§ **Required action**:
Go through the listing and retype each line exactly.

§ **Listed entries**:
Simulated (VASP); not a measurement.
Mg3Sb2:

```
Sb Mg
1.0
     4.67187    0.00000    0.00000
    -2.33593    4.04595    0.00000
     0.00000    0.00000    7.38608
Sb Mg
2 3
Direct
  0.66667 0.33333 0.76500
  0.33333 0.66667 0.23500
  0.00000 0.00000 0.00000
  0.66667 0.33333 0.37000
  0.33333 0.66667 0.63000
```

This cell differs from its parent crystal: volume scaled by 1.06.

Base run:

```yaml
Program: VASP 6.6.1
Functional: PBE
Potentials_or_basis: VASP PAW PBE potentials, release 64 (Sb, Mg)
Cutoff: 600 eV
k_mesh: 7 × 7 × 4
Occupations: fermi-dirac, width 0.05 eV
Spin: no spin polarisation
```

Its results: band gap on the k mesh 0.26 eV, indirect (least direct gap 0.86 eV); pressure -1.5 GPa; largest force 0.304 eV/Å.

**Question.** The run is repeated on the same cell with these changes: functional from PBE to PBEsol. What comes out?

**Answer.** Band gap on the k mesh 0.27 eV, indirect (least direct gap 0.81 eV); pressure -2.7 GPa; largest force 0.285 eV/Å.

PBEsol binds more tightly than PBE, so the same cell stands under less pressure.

§ **Reply**:
Simulated (VASP); not a measurement.
Mg3Sb2:

```
Sb Mg
1.0
     4.67187    0.00000    0.00000
    -2.33593    4.04595    0.00000
     0.00000    0.00000    7.38608
Sb Mg
2 3
Direct
  0.66667 0.33333 0.76500
  0.33333 0.66667 0.23500
  0.00000 0.00000 0.00000
  0.66667 0.33333 0.37000
  0.33333 0.66667 0.63000
```

This cell differs from its parent crystal: volume scaled by 1.06.

Base run:

```yaml
Program: VASP 6.6.1
Functional: PBE
Potentials_or_basis: VASP PAW PBE potentials, release 64 (Sb, Mg)
Cutoff: 600 eV
k_mesh: 7 × 7 × 4
Occupations: fermi-dirac, width 0.05 eV
Spin: no spin polarisation
```

Its results: band gap on the k mesh 0.26 eV, indirect (least direct gap 0.86 eV); pressure -1.5 GPa; largest force 0.304 eV/Å.

**Question.** The run is repeated on the same cell with these changes: functional from PBE to PBEsol. What comes out?

**Answer.** Band gap on the k mesh 0.27 eV, indirect (least direct gap 0.81 eV); pressure -2.7 GPa; largest force 0.285 eV/Å.

PBEsol binds more tightly than PBE, so the same cell stands under less pressure.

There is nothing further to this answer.